────────────────────────────────────────

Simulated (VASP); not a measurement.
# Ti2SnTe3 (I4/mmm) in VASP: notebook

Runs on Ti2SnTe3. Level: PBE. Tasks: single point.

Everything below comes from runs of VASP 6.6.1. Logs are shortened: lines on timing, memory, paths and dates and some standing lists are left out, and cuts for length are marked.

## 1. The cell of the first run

────────────────────────────────────────

_Work request_. Each record must be output word for word.

_Task response_.
Simulated (VASP); not a measurement.
# Ti2SnTe3 (I4/mmm) in VASP: notebook

Runs on Ti2SnTe3. Level: PBE. Tasks: single point.

Everything below comes from runs of VASP 6.6.1. Logs are shortened: lines on timing, memory, paths and dates and some standing lists are left out, and cuts for length are marked.

## 1. The cell of the first run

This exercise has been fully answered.